PROVIDED DATA.
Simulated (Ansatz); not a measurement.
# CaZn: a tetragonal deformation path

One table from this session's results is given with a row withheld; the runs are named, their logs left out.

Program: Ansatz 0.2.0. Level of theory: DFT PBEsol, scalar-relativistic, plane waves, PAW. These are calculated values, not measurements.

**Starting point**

WORK INSTRUCTION. Every entry needs to be written out again, exactly as given.

TASK ANSWER.
Simulated (Ansatz); not a measurement.
# CaZn: a tetragonal deformation path

One table from this session's results is given with a row withheld; the runs are named, their logs left out.

Program: Ansatz 0.2.0. Level of theory: DFT PBEsol, scalar-relativistic, plane waves, PAW. These are calculated values, not measurements.

**Starting point**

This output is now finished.